> Task item:
Up to and including the line that contains "The parts below", reproduce every line exactly, beginning with the first line below.

> Data for review:
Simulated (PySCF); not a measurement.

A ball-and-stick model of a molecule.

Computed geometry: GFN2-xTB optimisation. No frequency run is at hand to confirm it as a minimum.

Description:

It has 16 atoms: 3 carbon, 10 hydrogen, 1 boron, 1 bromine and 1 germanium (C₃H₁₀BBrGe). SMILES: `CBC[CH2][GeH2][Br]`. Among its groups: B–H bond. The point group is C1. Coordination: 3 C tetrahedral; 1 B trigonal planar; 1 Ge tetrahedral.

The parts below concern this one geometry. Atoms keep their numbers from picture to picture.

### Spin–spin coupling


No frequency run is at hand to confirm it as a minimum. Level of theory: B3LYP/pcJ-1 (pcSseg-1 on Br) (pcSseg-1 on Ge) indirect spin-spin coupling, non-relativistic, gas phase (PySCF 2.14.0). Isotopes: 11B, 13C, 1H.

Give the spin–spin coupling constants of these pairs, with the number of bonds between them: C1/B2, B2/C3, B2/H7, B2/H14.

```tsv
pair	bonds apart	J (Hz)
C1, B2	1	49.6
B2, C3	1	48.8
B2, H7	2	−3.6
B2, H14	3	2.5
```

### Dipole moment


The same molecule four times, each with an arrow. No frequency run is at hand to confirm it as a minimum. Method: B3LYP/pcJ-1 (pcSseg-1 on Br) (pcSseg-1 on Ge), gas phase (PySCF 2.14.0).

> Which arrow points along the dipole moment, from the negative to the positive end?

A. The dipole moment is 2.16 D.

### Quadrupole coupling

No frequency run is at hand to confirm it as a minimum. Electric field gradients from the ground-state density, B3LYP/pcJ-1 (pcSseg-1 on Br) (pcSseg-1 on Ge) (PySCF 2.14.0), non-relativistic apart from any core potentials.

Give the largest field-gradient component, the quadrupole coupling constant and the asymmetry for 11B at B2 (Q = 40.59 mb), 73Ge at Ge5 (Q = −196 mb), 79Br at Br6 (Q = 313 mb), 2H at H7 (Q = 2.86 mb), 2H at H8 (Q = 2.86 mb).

> Task output:
Simulated (PySCF); not a measurement.

A ball-and-stick model of a molecule.

Computed geometry: GFN2-xTB optimisation. No frequency run is at hand to confirm it as a minimum.

Description:

It has 16 atoms: 3 carbon, 10 hydrogen, 1 boron, 1 bromine and 1 germanium (C₃H₁₀BBrGe). SMILES: `CBC[CH2][GeH2][Br]`. Among its groups: B–H bond. The point group is C1. Coordination: 3 C tetrahedral; 1 B trigonal planar; 1 Ge tetrahedral.

The parts below concern this one geometry. Atoms keep their numbers from picture to picture.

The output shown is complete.